◆ Work request:
Write down the whole listing below again without changing a word.

══ Data for review ══

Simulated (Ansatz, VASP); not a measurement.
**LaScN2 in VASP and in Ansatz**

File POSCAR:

═══

◆ Response area:
Simulated (Ansatz, VASP); not a measurement.
**LaScN2 in VASP and in Ansatz**

File POSCAR:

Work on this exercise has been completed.